- WORK TASK:
From the entries below, transcribe exactly the lines between the line holding "Answer: Zero (band" and the line holding "Answer: 20.8 GPa.", inclusive; skip all other lines.

Top of ENTRIES SHOWN

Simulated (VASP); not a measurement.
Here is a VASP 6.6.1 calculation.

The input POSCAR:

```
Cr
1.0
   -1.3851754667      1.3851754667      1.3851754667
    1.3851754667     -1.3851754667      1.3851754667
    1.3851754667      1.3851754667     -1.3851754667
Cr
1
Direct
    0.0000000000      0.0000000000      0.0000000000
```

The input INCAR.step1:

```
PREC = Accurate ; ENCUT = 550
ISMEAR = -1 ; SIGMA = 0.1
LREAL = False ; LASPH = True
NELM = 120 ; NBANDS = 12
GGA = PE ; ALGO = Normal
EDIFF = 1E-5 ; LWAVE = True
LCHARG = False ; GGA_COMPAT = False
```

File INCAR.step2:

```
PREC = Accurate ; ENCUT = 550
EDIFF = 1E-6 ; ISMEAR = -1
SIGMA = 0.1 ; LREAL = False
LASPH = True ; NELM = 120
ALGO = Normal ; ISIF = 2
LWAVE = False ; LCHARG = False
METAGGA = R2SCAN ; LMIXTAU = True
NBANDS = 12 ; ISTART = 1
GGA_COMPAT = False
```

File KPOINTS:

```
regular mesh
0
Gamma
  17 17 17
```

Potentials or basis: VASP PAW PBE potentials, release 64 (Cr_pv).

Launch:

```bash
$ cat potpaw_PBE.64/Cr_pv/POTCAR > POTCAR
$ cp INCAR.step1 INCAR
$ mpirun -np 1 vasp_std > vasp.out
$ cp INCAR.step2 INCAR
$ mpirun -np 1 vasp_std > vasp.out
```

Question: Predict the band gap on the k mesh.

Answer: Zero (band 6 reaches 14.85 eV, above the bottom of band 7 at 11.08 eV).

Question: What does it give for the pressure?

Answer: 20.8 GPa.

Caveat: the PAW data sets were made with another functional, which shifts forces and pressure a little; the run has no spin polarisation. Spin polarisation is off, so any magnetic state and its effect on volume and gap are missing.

Bottom of ENTRIES SHOWN

- RESPONSE:
Answer: Zero (band 6 reaches 14.85 eV, above the bottom of band 7 at 11.08 eV).

Question: What does it give for the pressure?

Answer: 20.8 GPa.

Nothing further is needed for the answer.